§

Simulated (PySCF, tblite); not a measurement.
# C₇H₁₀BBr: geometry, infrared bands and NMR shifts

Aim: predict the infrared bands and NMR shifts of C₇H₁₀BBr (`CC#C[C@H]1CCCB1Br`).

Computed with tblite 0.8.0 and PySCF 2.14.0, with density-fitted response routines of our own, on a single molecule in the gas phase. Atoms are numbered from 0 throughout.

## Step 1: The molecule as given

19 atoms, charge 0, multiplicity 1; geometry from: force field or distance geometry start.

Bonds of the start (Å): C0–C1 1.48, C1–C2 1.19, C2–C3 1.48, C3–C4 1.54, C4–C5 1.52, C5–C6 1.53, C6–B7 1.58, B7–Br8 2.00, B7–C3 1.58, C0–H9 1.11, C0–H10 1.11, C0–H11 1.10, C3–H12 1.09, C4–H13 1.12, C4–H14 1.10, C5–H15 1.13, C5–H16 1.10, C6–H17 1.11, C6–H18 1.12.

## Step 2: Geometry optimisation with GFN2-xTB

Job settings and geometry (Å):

§

- _BRIEF_
Provide an exact reproduction of all the entries shown above.

- _WORKED SOLUTION_
Simulated (PySCF, tblite); not a measurement.
# C₇H₁₀BBr: geometry, infrared bands and NMR shifts

Aim: predict the infrared bands and NMR shifts of C₇H₁₀BBr (`CC#C[C@H]1CCCB1Br`).

Computed with tblite 0.8.0 and PySCF 2.14.0, with density-fitted response routines of our own, on a single molecule in the gas phase. Atoms are numbered from 0 throughout.

## Step 1: The molecule as given

19 atoms, charge 0, multiplicity 1; geometry from: force field or distance geometry start.

Bonds of the start (Å): C0–C1 1.48, C1–C2 1.19, C2–C3 1.48, C3–C4 1.54, C4–C5 1.52, C5–C6 1.53, C6–B7 1.58, B7–Br8 2.00, B7–C3 1.58, C0–H9 1.11, C0–H10 1.11, C0–H11 1.10, C3–H12 1.09, C4–H13 1.12, C4–H14 1.10, C5–H15 1.13, C5–H16 1.10, C6–H17 1.11, C6–H18 1.12.

## Step 2: Geometry optimisation with GFN2-xTB

Job settings and geometry (Å):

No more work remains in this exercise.